Entries supplied:
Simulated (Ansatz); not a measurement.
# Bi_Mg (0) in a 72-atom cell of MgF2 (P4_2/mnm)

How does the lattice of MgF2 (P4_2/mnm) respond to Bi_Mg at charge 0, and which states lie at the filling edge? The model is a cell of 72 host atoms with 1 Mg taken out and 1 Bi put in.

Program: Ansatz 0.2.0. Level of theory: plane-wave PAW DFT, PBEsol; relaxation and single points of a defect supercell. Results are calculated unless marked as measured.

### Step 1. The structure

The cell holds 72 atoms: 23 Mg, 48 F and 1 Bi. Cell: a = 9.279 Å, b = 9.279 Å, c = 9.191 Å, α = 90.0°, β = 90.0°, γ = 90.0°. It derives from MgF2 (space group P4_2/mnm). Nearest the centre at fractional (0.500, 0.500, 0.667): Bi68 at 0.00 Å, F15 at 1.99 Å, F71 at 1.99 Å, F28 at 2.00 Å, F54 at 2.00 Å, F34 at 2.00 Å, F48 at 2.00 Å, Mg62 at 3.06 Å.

Task item:
Word for word, repeat the data from its first line through the line with "How does the", including both of those lines and no others.

Written answer:
Simulated (Ansatz); not a measurement.
# Bi_Mg (0) in a 72-atom cell of MgF2 (P4_2/mnm)

How does the lattice of MgF2 (P4_2/mnm) respond to Bi_Mg at charge 0, and which states lie at the filling edge? The model is a cell of 72 host atoms with 1 Mg taken out and 1 Bi put in.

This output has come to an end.